*** Begin section ***
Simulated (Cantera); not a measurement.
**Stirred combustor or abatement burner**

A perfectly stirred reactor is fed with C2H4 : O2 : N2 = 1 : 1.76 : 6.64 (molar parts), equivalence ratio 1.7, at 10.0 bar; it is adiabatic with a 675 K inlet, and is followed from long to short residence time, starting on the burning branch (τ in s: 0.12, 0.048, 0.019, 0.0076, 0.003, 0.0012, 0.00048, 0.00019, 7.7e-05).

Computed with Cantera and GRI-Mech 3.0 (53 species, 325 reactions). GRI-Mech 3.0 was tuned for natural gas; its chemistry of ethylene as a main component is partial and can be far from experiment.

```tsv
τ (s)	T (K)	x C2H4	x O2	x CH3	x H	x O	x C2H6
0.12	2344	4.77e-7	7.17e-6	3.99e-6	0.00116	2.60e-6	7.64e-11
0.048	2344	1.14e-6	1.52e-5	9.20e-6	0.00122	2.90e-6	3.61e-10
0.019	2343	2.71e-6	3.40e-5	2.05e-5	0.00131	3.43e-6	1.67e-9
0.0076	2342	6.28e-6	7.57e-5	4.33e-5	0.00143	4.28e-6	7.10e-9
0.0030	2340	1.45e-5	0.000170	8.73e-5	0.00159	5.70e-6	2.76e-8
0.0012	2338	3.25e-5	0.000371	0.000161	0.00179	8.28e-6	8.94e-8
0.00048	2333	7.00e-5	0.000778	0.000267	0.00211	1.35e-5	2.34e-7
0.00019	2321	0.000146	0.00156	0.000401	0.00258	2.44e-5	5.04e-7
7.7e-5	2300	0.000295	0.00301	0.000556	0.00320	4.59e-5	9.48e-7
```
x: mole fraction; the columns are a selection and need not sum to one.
*** End section ***

**Exercise**
Please print verbatim each line from the first line of the entries above to the line that contains "A perfectly stirred", inclusive, and nothing more.

**Solution**
Simulated (Cantera); not a measurement.
**Stirred combustor or abatement burner**

A perfectly stirred reactor is fed with C2H4 : O2 : N2 = 1 : 1.76 : 6.64 (molar parts), equivalence ratio 1.7, at 10.0 bar; it is adiabatic with a 675 K inlet, and is followed from long to short residence time, starting on the burning branch (τ in s: 0.12, 0.048, 0.019, 0.0076, 0.003, 0.0012, 0.00048, 0.00019, 7.7e-05).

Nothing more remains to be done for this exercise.